# WORK INSTRUCTION:
After the line containing "This is a trial", write nothing more; before it, reproduce every line of the material below exactly, starting with the first.

# SUPPLIED ENTRIES:

###

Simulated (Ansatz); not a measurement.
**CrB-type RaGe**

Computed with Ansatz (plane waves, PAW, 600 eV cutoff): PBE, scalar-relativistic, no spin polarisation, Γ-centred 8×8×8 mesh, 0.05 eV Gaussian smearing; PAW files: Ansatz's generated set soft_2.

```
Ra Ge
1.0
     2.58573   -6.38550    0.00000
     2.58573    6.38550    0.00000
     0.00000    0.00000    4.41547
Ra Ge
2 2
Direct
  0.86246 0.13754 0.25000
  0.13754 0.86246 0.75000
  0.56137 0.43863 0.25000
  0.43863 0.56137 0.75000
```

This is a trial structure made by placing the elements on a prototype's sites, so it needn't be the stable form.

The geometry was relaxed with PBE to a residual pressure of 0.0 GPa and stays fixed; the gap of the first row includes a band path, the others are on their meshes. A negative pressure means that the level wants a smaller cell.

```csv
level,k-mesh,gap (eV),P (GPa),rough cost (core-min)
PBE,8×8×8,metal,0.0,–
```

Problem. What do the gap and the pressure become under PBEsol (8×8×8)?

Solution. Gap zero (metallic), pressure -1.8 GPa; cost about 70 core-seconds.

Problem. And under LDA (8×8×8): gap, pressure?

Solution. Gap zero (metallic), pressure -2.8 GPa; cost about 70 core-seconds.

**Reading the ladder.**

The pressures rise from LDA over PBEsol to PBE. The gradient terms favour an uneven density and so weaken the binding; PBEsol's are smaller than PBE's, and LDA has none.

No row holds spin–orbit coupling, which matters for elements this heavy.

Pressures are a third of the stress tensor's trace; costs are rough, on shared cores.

###

# TASK RESULT:
Simulated (Ansatz); not a measurement.
**CrB-type RaGe**

Computed with Ansatz (plane waves, PAW, 600 eV cutoff): PBE, scalar-relativistic, no spin polarisation, Γ-centred 8×8×8 mesh, 0.05 eV Gaussian smearing; PAW files: Ansatz's generated set soft_2.

```
Ra Ge
1.0
     2.58573   -6.38550    0.00000
     2.58573    6.38550    0.00000
     0.00000    0.00000    4.41547
Ra Ge
2 2
Direct
  0.86246 0.13754 0.25000
  0.13754 0.86246 0.75000
  0.56137 0.43863 0.25000
  0.43863 0.56137 0.75000
```

This is a trial structure made by placing the elements on a prototype's sites, so it needn't be the stable form.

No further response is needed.